------------------------

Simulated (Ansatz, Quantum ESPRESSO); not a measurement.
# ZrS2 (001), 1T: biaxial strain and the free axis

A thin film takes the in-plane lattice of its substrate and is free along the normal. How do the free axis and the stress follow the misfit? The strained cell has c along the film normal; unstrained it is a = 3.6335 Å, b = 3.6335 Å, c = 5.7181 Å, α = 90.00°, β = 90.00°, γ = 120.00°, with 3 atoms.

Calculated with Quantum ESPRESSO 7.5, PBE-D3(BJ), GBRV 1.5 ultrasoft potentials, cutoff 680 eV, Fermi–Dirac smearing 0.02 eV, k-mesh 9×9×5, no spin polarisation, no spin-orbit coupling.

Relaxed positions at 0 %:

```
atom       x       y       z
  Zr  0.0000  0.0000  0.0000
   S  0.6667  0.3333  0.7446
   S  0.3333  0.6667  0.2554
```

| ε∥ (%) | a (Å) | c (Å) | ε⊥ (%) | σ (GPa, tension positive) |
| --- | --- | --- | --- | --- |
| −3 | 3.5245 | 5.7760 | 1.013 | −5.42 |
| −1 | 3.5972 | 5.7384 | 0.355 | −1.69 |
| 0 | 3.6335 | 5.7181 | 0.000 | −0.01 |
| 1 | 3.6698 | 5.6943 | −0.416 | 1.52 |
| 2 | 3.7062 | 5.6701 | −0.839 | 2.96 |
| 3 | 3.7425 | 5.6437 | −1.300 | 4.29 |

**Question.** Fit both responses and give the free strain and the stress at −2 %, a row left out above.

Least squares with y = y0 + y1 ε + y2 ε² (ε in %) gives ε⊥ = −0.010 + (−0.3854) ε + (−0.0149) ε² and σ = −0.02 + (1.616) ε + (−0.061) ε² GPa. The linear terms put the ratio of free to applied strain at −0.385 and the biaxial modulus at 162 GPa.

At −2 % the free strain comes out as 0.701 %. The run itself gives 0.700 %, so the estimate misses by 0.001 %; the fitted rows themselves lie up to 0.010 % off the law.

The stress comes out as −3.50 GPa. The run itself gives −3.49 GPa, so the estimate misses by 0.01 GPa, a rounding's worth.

------------------------

Each line from the start of the records through the line holding "left out above." must be returned exactly; nothing else belongs in the answer.

> _ANSWER BOX_:
Simulated (Ansatz, Quantum ESPRESSO); not a measurement.
# ZrS2 (001), 1T: biaxial strain and the free axis

A thin film takes the in-plane lattice of its substrate and is free along the normal. How do the free axis and the stress follow the misfit? The strained cell has c along the film normal; unstrained it is a = 3.6335 Å, b = 3.6335 Å, c = 5.7181 Å, α = 90.00°, β = 90.00°, γ = 120.00°, with 3 atoms.

Calculated with Quantum ESPRESSO 7.5, PBE-D3(BJ), GBRV 1.5 ultrasoft potentials, cutoff 680 eV, Fermi–Dirac smearing 0.02 eV, k-mesh 9×9×5, no spin polarisation, no spin-orbit coupling.

Relaxed positions at 0 %:

```
atom       x       y       z
  Zr  0.0000  0.0000  0.0000
   S  0.6667  0.3333  0.7446
   S  0.3333  0.6667  0.2554
```

| ε∥ (%) | a (Å) | c (Å) | ε⊥ (%) | σ (GPa, tension positive) |
| --- | --- | --- | --- | --- |
| −3 | 3.5245 | 5.7760 | 1.013 | −5.42 |
| −1 | 3.5972 | 5.7384 | 0.355 | −1.69 |
| 0 | 3.6335 | 5.7181 | 0.000 | −0.01 |
| 1 | 3.6698 | 5.6943 | −0.416 | 1.52 |
| 2 | 3.7062 | 5.6701 | −0.839 | 2.96 |
| 3 | 3.7425 | 5.6437 | −1.300 | 4.29 |

**Question.** Fit both responses and give the free strain and the stress at −2 %, a row left out above.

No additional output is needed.